| WORK ITEM |
Only the lines from the top of the data through the one with "the Ga site**" are to be written out, each exactly as it stands.

□ □ □ □ □ □ □
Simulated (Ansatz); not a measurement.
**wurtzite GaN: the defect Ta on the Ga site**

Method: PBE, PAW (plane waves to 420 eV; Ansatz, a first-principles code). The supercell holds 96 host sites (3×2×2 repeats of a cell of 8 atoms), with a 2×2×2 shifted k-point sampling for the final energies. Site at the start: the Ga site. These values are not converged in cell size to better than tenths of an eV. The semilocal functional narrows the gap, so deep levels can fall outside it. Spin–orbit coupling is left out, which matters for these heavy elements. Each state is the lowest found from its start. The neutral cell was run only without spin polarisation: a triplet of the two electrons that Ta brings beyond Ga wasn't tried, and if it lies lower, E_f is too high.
□ □ □ □ □ □ □

| EXERCISE OUTPUT |
Simulated (Ansatz); not a measurement.
**wurtzite GaN: the defect Ta on the Ga site**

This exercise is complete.